_SOURCE INFORMATION_:

════

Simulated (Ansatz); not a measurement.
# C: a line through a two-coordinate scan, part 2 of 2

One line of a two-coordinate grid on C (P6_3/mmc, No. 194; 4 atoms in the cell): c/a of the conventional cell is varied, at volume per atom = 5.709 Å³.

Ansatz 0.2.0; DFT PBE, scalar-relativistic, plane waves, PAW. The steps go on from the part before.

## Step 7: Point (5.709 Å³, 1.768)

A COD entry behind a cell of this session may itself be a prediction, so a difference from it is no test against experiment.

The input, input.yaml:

════

_WORK ITEM_:
Set down all the data exactly as given.

_ANSWER SECTION_:
Simulated (Ansatz); not a measurement.
# C: a line through a two-coordinate scan, part 2 of 2

One line of a two-coordinate grid on C (P6_3/mmc, No. 194; 4 atoms in the cell): c/a of the conventional cell is varied, at volume per atom = 5.709 Å³.

Ansatz 0.2.0; DFT PBE, scalar-relativistic, plane waves, PAW. The steps go on from the part before.

## Step 7: Point (5.709 Å³, 1.768)

A COD entry behind a cell of this session may itself be a prediction, so a difference from it is no test against experiment.

The input, input.yaml:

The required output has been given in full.